WORK ITEM:
Each line from the start of the data below through the one containing "Computed with Ansatz, DFT" must be reproduced exactly.

ENTRIES SHOWN:
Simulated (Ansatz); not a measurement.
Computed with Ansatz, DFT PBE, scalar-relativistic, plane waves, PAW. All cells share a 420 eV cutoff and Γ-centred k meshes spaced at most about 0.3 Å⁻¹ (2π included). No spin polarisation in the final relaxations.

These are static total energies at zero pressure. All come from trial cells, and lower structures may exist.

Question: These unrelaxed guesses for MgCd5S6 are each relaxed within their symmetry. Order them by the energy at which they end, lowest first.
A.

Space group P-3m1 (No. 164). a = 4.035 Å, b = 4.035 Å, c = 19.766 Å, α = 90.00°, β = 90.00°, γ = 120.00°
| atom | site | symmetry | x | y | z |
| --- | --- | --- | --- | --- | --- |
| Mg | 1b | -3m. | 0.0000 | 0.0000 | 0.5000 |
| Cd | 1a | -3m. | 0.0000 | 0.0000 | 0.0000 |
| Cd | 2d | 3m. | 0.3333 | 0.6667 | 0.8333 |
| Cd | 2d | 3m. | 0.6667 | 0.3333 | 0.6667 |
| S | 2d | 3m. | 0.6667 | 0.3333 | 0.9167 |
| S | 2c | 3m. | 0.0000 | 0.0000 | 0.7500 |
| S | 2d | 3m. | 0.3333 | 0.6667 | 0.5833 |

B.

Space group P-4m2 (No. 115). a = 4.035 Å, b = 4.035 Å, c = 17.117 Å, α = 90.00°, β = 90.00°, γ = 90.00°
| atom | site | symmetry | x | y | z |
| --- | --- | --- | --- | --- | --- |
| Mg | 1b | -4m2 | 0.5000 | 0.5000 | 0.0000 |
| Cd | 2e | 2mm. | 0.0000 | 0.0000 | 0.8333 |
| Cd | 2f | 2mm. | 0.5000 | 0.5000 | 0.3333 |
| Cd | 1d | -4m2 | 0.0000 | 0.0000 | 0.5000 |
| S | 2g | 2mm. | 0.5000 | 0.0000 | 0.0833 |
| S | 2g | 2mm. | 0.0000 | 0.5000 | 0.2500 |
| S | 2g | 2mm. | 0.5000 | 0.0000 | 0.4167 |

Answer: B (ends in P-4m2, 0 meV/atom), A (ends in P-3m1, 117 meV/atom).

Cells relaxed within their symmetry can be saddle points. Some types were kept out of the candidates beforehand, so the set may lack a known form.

TASK RESULT:
Simulated (Ansatz); not a measurement.
Computed with Ansatz, DFT PBE, scalar-relativistic, plane waves, PAW. All cells share a 420 eV cutoff and Γ-centred k meshes spaced at most about 0.3 Å⁻¹ (2π included). No spin polarisation in the final relaxations.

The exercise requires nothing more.